WORK ORDER. The records appear below. Copy each one exactly.

BEGIN EXTRACTED DATA
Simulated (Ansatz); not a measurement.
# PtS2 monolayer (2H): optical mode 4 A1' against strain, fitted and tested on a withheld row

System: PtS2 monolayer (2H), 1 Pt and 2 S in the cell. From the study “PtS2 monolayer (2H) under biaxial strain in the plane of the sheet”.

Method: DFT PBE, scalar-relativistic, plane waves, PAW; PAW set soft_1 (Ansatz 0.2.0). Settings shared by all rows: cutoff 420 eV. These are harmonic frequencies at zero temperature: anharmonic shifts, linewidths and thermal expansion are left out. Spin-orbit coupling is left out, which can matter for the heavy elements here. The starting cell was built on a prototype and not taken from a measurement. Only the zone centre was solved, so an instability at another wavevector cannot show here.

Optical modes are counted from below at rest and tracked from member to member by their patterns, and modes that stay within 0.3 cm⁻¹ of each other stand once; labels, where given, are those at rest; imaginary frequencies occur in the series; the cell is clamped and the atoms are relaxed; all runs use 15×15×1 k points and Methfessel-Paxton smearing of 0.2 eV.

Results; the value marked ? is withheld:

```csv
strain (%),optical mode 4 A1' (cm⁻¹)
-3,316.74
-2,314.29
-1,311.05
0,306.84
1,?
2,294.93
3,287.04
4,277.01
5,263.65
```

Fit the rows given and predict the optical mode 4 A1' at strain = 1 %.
END EXTRACTED DATA

ANSWER BOX.
Simulated (Ansatz); not a measurement.
# PtS2 monolayer (2H): optical mode 4 A1' against strain, fitted and tested on a withheld row

System: PtS2 monolayer (2H), 1 Pt and 2 S in the cell. From the study “PtS2 monolayer (2H) under biaxial strain in the plane of the sheet”.

Method: DFT PBE, scalar-relativistic, plane waves, PAW; PAW set soft_1 (Ansatz 0.2.0). Settings shared by all rows: cutoff 420 eV. These are harmonic frequencies at zero temperature: anharmonic shifts, linewidths and thermal expansion are left out. Spin-orbit coupling is left out, which can matter for the heavy elements here. The starting cell was built on a prototype and not taken from a measurement. Only the zone centre was solved, so an instability at another wavevector cannot show here.

Optical modes are counted from below at rest and tracked from member to member by their patterns, and modes that stay within 0.3 cm⁻¹ of each other stand once; labels, where given, are those at rest; imaginary frequencies occur in the series; the cell is clamped and the atoms are relaxed; all runs use 15×15×1 k points and Methfessel-Paxton smearing of 0.2 eV.

Results; the value marked ? is withheld:

```csv
strain (%),optical mode 4 A1' (cm⁻¹)
-3,316.74
-2,314.29
-1,311.05
0,306.84
1,?
2,294.93
3,287.04
4,277.01
5,263.65
```

Fit the rows given and predict the optical mode 4 A1' at strain = 1 %.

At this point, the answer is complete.